------------------------------------------------------------

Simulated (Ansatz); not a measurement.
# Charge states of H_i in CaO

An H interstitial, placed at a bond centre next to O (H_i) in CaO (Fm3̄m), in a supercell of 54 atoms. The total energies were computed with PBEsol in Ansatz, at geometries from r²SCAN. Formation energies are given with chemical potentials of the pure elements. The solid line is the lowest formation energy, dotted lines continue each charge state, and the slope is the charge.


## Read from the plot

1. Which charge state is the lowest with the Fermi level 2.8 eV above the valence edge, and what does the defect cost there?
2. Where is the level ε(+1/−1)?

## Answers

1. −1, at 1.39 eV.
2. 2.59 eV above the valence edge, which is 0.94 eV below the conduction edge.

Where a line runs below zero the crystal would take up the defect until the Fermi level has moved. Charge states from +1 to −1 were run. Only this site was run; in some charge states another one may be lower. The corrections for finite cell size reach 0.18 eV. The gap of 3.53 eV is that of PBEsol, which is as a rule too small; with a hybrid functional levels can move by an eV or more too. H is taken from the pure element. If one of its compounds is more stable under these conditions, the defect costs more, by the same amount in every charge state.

------------------------------------------------------------

● **Work item**
Find "2. Where is the level ε(+1/−1)?" in the entries above and copy that whole line exactly, then each line after it through the line that contains "2. 2.59 eV above".

● **Response box**
2. Where is the level ε(+1/−1)?

## Answers

1. −1, at 1.39 eV.
2. 2.59 eV above the valence edge, which is 0.94 eV below the conduction edge.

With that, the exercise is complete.